* ACTIVITY: Copy out the data below. Keep every word as it is.

* EXTRACTED RECORDS:
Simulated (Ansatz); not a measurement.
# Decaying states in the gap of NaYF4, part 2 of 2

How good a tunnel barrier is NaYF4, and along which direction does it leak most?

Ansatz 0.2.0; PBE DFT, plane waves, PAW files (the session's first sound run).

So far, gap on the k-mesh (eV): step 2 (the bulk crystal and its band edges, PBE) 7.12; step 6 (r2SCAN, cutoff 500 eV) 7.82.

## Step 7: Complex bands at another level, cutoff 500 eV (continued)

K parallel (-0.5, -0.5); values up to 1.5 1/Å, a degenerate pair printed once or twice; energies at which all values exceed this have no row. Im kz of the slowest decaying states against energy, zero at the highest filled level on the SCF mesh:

* PROBLEM SOLUTION:
Simulated (Ansatz); not a measurement.
# Decaying states in the gap of NaYF4, part 2 of 2

How good a tunnel barrier is NaYF4, and along which direction does it leak most?

Ansatz 0.2.0; PBE DFT, plane waves, PAW files (the session's first sound run).

So far, gap on the k-mesh (eV): step 2 (the bulk crystal and its band edges, PBE) 7.12; step 6 (r2SCAN, cutoff 500 eV) 7.82.

## Step 7: Complex bands at another level, cutoff 500 eV (continued)

K parallel (-0.5, -0.5); values up to 1.5 1/Å, a degenerate pair printed once or twice; energies at which all values exceed this have no row. Im kz of the slowest decaying states against energy, zero at the highest filled level on the SCF mesh:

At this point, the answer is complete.